--

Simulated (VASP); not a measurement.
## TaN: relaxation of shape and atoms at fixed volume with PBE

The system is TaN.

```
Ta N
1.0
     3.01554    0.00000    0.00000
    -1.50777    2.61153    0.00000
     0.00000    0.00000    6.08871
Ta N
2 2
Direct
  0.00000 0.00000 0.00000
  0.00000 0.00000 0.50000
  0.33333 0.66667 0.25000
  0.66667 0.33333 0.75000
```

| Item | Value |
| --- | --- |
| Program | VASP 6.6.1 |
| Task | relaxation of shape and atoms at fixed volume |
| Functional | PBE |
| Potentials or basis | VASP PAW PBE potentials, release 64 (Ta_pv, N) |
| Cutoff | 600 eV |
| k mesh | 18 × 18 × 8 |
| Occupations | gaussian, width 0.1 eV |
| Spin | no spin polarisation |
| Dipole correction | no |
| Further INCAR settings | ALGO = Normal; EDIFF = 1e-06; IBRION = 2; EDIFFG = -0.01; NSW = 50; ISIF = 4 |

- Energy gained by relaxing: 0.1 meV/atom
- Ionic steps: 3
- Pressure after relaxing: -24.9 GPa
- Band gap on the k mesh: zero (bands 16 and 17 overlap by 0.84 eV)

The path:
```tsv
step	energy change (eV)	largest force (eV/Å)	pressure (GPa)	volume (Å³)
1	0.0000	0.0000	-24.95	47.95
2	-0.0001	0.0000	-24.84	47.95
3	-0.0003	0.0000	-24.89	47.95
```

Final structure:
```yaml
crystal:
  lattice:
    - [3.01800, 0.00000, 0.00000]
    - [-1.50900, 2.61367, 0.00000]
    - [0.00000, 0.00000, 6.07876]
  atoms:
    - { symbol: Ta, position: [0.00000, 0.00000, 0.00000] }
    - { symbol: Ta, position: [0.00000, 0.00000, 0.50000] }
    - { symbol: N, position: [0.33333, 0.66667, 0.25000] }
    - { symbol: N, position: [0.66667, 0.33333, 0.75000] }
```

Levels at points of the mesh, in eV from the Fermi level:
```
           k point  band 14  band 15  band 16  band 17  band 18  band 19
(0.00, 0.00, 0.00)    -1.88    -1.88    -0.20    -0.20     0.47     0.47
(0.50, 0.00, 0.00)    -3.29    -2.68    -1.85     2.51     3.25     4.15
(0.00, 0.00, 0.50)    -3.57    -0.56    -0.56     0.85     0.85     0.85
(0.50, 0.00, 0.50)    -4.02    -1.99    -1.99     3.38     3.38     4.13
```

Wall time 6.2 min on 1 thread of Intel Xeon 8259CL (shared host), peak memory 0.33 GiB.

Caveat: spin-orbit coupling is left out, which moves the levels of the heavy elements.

--

Requirement:
Print the records above verbatim from their first line to the line containing "VASP 6.6.1 |", both included, and stop there.

Answer box:
Simulated (VASP); not a measurement.
## TaN: relaxation of shape and atoms at fixed volume with PBE

The system is TaN.

```
Ta N
1.0
     3.01554    0.00000    0.00000
    -1.50777    2.61153    0.00000
     0.00000    0.00000    6.08871
Ta N
2 2
Direct
  0.00000 0.00000 0.00000
  0.00000 0.00000 0.50000
  0.33333 0.66667 0.25000
  0.66667 0.33333 0.75000
```

| Item | Value |
| --- | --- |
| Program | VASP 6.6.1 |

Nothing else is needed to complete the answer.